Content starts

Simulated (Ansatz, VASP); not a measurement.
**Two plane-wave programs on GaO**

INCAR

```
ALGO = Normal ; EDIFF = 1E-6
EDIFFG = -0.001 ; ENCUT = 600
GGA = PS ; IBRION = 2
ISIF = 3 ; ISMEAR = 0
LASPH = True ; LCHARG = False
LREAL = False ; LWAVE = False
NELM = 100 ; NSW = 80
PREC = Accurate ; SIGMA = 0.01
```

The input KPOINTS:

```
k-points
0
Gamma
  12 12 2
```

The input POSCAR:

Content ends

• _REQUIRED ACTION_
An exact reproduction of all the entries above is the expected answer.

• _EXERCISE SOLUTION_
Simulated (Ansatz, VASP); not a measurement.
**Two plane-wave programs on GaO**

INCAR

```
ALGO = Normal ; EDIFF = 1E-6
EDIFFG = -0.001 ; ENCUT = 600
GGA = PS ; IBRION = 2
ISIF = 3 ; ISMEAR = 0
LASPH = True ; LCHARG = False
LREAL = False ; LWAVE = False
NELM = 100 ; NSW = 80
PREC = Accurate ; SIGMA = 0.01
```

The input KPOINTS:

```
k-points
0
Gamma
  12 12 2
```

The input POSCAR:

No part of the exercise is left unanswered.